● ● ● ● ●

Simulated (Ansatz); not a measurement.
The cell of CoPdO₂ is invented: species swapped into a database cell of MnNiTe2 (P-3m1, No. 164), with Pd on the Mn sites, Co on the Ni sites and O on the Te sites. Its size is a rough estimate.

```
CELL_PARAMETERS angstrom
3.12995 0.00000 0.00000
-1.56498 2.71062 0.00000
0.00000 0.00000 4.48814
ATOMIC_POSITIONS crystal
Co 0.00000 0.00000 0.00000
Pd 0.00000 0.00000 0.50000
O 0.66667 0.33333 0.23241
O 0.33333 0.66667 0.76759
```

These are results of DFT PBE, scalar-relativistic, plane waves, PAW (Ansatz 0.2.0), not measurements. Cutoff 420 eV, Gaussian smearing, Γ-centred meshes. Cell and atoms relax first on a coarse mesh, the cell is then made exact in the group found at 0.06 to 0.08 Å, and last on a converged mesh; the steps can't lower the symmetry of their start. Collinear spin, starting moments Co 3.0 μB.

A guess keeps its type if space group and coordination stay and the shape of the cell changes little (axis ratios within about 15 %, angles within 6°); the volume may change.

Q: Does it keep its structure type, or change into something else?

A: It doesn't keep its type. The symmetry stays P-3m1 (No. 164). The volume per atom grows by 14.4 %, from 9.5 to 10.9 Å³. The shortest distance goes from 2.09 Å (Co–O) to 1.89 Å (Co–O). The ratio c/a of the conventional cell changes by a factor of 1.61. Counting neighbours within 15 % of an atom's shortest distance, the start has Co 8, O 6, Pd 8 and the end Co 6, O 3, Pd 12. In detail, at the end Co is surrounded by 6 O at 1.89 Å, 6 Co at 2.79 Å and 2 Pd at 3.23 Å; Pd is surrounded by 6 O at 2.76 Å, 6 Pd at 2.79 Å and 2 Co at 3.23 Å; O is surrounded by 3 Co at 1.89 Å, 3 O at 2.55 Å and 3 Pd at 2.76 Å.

● ● ● ● ●

_Assignment:_ Would you output, from the records above, exactly the run of lines that starts at the line containing "A guess keeps" and ends at the line containing "Q: Does it keep", and only that run?

_Exercise solution:_
A guess keeps its type if space group and coordination stay and the shape of the cell changes little (axis ratios within about 15 %, angles within 6°); the volume may change.

Q: Does it keep its structure type, or change into something else?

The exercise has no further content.